:: Action item ::
Please restate the data word for word, in full.

:: Extracted data ::
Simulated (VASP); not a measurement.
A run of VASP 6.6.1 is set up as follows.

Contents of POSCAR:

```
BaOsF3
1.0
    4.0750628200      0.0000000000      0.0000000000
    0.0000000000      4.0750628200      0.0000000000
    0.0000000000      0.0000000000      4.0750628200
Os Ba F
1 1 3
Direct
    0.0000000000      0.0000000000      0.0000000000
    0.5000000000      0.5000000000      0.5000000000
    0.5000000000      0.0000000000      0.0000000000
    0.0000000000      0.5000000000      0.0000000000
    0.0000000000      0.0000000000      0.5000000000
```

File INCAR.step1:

:: Exercise response ::
Simulated (VASP); not a measurement.
A run of VASP 6.6.1 is set up as follows.

Contents of POSCAR:

```
BaOsF3
1.0
    4.0750628200      0.0000000000      0.0000000000
    0.0000000000      4.0750628200      0.0000000000
    0.0000000000      0.0000000000      4.0750628200
Os Ba F
1 1 3
Direct
    0.0000000000      0.0000000000      0.0000000000
    0.5000000000      0.5000000000      0.5000000000
    0.5000000000      0.0000000000      0.0000000000
    0.0000000000      0.5000000000      0.0000000000
    0.0000000000      0.0000000000      0.5000000000
```

File INCAR.step1:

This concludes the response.